Nothing but an exact repeat of the entries below should appear in your answer.

| Extracted records |
((

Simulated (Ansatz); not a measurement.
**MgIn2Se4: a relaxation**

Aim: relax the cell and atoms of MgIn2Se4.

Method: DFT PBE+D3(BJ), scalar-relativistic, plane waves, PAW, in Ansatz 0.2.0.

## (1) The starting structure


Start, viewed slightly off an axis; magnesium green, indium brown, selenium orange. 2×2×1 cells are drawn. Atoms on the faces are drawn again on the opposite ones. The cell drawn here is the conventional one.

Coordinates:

))

| Answer box |
Simulated (Ansatz); not a measurement.
**MgIn2Se4: a relaxation**

Aim: relax the cell and atoms of MgIn2Se4.

Method: DFT PBE+D3(BJ), scalar-relativistic, plane waves, PAW, in Ansatz 0.2.0.

## (1) The starting structure


Start, viewed slightly off an axis; magnesium green, indium brown, selenium orange. 2×2×1 cells are drawn. Atoms on the faces are drawn again on the opposite ones. The cell drawn here is the conventional one.

Coordinates:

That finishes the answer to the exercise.